### Provided information
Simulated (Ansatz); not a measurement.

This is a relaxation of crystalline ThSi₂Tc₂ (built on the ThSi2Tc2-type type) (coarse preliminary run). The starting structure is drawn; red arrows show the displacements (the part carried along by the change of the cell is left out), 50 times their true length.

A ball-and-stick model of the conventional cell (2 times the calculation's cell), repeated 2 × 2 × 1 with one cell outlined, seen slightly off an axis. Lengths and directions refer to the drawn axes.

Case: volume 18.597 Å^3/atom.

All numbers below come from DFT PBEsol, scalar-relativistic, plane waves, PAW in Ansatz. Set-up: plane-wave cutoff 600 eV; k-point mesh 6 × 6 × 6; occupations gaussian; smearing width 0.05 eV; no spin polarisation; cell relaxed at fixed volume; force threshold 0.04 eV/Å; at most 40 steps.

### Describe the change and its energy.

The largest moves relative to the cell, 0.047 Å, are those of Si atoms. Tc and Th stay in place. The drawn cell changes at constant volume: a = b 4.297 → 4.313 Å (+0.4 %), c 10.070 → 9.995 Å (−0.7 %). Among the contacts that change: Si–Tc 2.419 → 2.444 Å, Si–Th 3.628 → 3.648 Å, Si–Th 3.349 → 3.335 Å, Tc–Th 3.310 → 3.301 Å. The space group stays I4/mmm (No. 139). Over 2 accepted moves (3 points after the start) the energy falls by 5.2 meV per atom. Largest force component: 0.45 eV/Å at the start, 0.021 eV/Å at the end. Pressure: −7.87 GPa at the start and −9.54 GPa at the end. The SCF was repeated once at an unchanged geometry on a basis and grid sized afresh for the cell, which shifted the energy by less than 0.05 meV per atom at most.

### Assignment
Your answer should consist of the lines from the line with "Case: volume 18.597 Å^3/atom." to the line with "### Describe the change and its energy." above, repeated exactly, both ends included.

### Exercise response
Case: volume 18.597 Å^3/atom.

All numbers below come from DFT PBEsol, scalar-relativistic, plane waves, PAW in Ansatz. Set-up: plane-wave cutoff 600 eV; k-point mesh 6 × 6 × 6; occupations gaussian; smearing width 0.05 eV; no spin polarisation; cell relaxed at fixed volume; force threshold 0.04 eV/Å; at most 40 steps.

### Describe the change and its energy.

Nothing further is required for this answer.